# [Brief]
Could you write out the lines below exactly, beginning with the first and finishing with the one that contains "½ks² = 906 meV/cell"?

»»

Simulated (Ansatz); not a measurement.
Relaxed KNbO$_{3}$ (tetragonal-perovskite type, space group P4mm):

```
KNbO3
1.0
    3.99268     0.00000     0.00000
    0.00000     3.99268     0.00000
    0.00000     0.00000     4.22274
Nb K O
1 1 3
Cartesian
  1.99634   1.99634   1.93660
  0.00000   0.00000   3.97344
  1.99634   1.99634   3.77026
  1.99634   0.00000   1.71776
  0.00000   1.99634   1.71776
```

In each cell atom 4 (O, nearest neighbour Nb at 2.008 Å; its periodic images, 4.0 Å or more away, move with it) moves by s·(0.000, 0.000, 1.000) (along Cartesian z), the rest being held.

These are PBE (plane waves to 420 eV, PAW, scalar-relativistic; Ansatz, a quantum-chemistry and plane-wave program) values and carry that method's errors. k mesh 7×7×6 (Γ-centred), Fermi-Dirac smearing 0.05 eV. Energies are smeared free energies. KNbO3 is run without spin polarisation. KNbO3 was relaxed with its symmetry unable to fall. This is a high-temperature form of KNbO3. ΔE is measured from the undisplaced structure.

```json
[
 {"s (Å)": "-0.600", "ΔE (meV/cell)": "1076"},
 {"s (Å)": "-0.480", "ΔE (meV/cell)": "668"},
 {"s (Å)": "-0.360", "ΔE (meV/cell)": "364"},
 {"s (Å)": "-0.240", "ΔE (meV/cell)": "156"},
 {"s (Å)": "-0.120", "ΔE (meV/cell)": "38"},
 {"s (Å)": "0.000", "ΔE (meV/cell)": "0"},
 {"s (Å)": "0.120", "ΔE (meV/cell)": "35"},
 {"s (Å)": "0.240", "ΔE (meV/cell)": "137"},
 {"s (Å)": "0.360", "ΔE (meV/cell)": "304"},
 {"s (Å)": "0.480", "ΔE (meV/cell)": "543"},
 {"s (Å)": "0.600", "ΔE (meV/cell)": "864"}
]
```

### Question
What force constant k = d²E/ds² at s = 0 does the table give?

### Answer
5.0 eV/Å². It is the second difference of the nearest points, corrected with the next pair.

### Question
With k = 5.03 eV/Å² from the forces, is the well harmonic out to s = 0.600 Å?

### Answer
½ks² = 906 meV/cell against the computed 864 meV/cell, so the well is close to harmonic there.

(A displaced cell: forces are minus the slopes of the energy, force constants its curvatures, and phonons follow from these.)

««

# [Task result]
Simulated (Ansatz); not a measurement.
Relaxed KNbO$_{3}$ (tetragonal-perovskite type, space group P4mm):

```
KNbO3
1.0
    3.99268     0.00000     0.00000
    0.00000     3.99268     0.00000
    0.00000     0.00000     4.22274
Nb K O
1 1 3
Cartesian
  1.99634   1.99634   1.93660
  0.00000   0.00000   3.97344
  1.99634   1.99634   3.77026
  1.99634   0.00000   1.71776
  0.00000   1.99634   1.71776
```

In each cell atom 4 (O, nearest neighbour Nb at 2.008 Å; its periodic images, 4.0 Å or more away, move with it) moves by s·(0.000, 0.000, 1.000) (along Cartesian z), the rest being held.

These are PBE (plane waves to 420 eV, PAW, scalar-relativistic; Ansatz, a quantum-chemistry and plane-wave program) values and carry that method's errors. k mesh 7×7×6 (Γ-centred), Fermi-Dirac smearing 0.05 eV. Energies are smeared free energies. KNbO3 is run without spin polarisation. KNbO3 was relaxed with its symmetry unable to fall. This is a high-temperature form of KNbO3. ΔE is measured from the undisplaced structure.

```json
[
 {"s (Å)": "-0.600", "ΔE (meV/cell)": "1076"},
 {"s (Å)": "-0.480", "ΔE (meV/cell)": "668"},
 {"s (Å)": "-0.360", "ΔE (meV/cell)": "364"},
 {"s (Å)": "-0.240", "ΔE (meV/cell)": "156"},
 {"s (Å)": "-0.120", "ΔE (meV/cell)": "38"},
 {"s (Å)": "0.000", "ΔE (meV/cell)": "0"},
 {"s (Å)": "0.120", "ΔE (meV/cell)": "35"},
 {"s (Å)": "0.240", "ΔE (meV/cell)": "137"},
 {"s (Å)": "0.360", "ΔE (meV/cell)": "304"},
 {"s (Å)": "0.480", "ΔE (meV/cell)": "543"},
 {"s (Å)": "0.600", "ΔE (meV/cell)": "864"}
]
```

### Question
What force constant k = d²E/ds² at s = 0 does the table give?

### Answer
5.0 eV/Å². It is the second difference of the nearest points, corrected with the next pair.

### Question
With k = 5.03 eV/Å² from the forces, is the well harmonic out to s = 0.600 Å?

### Answer
½ks² = 906 meV/cell against the computed 864 meV/cell, so the well is close to harmonic there.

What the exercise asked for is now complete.